• _DATA FOR ANALYSIS_:
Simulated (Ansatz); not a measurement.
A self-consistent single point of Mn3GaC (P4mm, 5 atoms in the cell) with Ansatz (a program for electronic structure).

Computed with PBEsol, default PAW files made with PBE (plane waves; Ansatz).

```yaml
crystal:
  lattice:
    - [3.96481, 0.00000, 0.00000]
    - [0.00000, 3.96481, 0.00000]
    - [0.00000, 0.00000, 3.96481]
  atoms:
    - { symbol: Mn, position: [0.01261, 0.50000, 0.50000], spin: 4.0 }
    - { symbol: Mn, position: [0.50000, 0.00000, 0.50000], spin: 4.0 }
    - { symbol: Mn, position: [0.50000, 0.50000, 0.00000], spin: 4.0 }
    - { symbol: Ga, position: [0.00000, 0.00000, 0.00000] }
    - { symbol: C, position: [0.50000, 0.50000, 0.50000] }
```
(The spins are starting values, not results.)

• _WORK REQUEST_: Set down an exact copy of the entries above.

• _EXERCISE ANSWER_:
Simulated (Ansatz); not a measurement.
A self-consistent single point of Mn3GaC (P4mm, 5 atoms in the cell) with Ansatz (a program for electronic structure).

Computed with PBEsol, default PAW files made with PBE (plane waves; Ansatz).

```yaml
crystal:
  lattice:
    - [3.96481, 0.00000, 0.00000]
    - [0.00000, 3.96481, 0.00000]
    - [0.00000, 0.00000, 3.96481]
  atoms:
    - { symbol: Mn, position: [0.01261, 0.50000, 0.50000], spin: 4.0 }
    - { symbol: Mn, position: [0.50000, 0.00000, 0.50000], spin: 4.0 }
    - { symbol: Mn, position: [0.50000, 0.50000, 0.00000], spin: 4.0 }
    - { symbol: Ga, position: [0.00000, 0.00000, 0.00000] }
    - { symbol: C, position: [0.50000, 0.50000, 0.50000] }
```
(The spins are starting values, not results.)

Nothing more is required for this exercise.